# EXERCISE
Please take the entries below from the first line through the line containing "Defect: Al vacancy" and repeat them exactly, leaving out everything after.

======== RECORD SET

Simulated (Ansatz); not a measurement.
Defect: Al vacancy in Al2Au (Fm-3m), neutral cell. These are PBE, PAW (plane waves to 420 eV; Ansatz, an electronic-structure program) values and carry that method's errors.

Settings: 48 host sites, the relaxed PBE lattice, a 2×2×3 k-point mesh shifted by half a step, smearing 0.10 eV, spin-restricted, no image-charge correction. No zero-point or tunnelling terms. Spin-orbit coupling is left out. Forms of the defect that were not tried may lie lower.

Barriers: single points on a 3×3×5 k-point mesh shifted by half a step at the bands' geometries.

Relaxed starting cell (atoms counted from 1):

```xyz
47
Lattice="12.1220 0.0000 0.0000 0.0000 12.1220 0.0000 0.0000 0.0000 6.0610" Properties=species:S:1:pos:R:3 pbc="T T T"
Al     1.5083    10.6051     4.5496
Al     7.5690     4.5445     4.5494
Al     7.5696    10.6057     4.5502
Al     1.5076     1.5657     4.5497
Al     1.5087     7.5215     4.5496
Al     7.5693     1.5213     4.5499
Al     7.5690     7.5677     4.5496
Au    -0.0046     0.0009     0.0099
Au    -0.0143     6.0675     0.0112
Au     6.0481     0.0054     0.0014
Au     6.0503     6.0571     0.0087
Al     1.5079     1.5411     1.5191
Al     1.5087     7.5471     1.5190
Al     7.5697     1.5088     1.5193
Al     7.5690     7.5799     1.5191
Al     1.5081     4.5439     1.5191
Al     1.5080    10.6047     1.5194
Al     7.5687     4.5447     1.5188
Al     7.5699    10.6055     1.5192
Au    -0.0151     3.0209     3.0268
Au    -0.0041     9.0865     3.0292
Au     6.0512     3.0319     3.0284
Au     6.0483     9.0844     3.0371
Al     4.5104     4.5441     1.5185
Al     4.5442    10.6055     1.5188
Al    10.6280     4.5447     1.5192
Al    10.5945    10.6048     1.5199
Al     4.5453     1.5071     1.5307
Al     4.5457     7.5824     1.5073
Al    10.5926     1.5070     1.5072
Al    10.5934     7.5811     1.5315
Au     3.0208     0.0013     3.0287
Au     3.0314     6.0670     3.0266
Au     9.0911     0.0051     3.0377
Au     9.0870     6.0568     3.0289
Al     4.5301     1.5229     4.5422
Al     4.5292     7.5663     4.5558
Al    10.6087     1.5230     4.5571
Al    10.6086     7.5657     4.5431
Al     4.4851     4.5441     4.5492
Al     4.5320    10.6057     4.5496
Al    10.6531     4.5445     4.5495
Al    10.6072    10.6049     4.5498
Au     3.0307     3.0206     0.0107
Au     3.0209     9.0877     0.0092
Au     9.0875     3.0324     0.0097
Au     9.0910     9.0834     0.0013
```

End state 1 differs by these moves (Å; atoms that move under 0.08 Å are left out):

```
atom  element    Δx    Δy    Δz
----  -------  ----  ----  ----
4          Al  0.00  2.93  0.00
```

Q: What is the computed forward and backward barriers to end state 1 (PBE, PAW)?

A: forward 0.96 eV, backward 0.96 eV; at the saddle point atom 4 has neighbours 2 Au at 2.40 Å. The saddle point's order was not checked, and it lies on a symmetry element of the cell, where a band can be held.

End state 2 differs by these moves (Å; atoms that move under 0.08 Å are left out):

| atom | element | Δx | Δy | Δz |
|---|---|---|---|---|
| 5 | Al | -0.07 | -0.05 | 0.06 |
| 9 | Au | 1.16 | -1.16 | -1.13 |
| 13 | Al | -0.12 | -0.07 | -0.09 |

================

# TASK ANSWER
Simulated (Ansatz); not a measurement.
Defect: Al vacancy in Al2Au (Fm-3m), neutral cell. These are PBE, PAW (plane waves to 420 eV; Ansatz, an electronic-structure program) values and carry that method's errors.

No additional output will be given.